★ ★ ★

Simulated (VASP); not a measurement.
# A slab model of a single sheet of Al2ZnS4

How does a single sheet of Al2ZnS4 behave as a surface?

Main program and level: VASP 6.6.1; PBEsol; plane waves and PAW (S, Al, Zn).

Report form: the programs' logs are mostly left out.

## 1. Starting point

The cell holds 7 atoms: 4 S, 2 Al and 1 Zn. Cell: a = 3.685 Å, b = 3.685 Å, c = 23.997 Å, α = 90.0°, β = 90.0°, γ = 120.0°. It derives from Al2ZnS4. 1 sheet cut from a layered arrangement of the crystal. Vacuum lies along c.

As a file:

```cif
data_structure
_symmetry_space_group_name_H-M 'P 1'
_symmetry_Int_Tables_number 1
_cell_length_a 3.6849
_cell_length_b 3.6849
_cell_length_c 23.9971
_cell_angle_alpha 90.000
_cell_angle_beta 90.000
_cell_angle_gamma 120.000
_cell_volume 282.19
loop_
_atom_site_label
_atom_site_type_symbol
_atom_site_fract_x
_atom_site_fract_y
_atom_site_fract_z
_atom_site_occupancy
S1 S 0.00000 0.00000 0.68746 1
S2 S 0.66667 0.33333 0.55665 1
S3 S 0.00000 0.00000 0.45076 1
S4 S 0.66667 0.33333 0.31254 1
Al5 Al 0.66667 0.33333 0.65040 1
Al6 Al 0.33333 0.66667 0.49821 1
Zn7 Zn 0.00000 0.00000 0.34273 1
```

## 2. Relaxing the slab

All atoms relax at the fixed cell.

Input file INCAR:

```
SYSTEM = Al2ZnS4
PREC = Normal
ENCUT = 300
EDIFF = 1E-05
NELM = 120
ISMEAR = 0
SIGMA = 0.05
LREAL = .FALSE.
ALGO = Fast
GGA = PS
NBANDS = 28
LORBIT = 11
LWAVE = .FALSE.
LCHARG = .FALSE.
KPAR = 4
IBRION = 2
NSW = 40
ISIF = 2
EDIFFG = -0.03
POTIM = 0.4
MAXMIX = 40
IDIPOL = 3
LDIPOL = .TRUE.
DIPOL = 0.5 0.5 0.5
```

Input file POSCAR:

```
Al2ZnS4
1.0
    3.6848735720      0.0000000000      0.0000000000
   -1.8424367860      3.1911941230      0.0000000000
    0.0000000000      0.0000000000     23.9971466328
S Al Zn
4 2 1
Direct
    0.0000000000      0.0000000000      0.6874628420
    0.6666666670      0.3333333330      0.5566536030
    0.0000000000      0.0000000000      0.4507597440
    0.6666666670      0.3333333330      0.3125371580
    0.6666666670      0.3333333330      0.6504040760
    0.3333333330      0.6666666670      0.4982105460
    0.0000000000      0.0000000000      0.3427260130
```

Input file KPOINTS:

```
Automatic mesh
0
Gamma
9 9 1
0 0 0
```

★ ★ ★

• REQUIRED ACTION: The response must repeat exactly the lines from the top of the material through the line containing "Main program and", both included, with no other output.

• EXERCISE RESULT:
Simulated (VASP); not a measurement.
# A slab model of a single sheet of Al2ZnS4

How does a single sheet of Al2ZnS4 behave as a surface?

Main program and level: VASP 6.6.1; PBEsol; plane waves and PAW (S, Al, Zn).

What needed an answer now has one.